### Listed records
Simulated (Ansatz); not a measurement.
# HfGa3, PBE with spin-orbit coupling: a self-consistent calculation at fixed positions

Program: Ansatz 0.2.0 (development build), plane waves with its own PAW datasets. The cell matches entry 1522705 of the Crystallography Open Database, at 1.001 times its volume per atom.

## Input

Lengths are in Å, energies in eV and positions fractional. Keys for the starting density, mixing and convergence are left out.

### Required action
Return all the data exactly as given.

### Expected answer
Simulated (Ansatz); not a measurement.
# HfGa3, PBE with spin-orbit coupling: a self-consistent calculation at fixed positions

Program: Ansatz 0.2.0 (development build), plane waves with its own PAW datasets. The cell matches entry 1522705 of the Crystallography Open Database, at 1.001 times its volume per atom.

## Input

Lengths are in Å, energies in eV and positions fractional. Keys for the starting density, mixing and convergence are left out.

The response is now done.